===== SOURCE DATA
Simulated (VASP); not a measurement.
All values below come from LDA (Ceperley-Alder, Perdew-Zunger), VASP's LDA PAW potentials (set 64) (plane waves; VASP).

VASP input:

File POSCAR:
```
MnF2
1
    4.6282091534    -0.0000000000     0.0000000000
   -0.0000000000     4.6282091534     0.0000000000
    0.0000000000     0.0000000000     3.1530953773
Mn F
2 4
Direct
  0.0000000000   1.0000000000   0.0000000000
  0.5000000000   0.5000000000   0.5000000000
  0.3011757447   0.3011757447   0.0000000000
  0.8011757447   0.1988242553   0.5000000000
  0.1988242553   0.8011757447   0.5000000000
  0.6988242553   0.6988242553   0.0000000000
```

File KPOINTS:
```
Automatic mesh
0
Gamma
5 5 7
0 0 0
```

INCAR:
==========

- **WORK ORDER**
Could you reproduce all of the entries above exactly?

- **WRITTEN REPLY**
Simulated (VASP); not a measurement.
All values below come from LDA (Ceperley-Alder, Perdew-Zunger), VASP's LDA PAW potentials (set 64) (plane waves; VASP).

VASP input:

File POSCAR:
```
MnF2
1
    4.6282091534    -0.0000000000     0.0000000000
   -0.0000000000     4.6282091534     0.0000000000
    0.0000000000     0.0000000000     3.1530953773
Mn F
2 4
Direct
  0.0000000000   1.0000000000   0.0000000000
  0.5000000000   0.5000000000   0.5000000000
  0.3011757447   0.3011757447   0.0000000000
  0.8011757447   0.1988242553   0.5000000000
  0.1988242553   0.8011757447   0.5000000000
  0.6988242553   0.6988242553   0.0000000000
```

File KPOINTS:
```
Automatic mesh
0
Gamma
5 5 7
0 0 0
```

INCAR:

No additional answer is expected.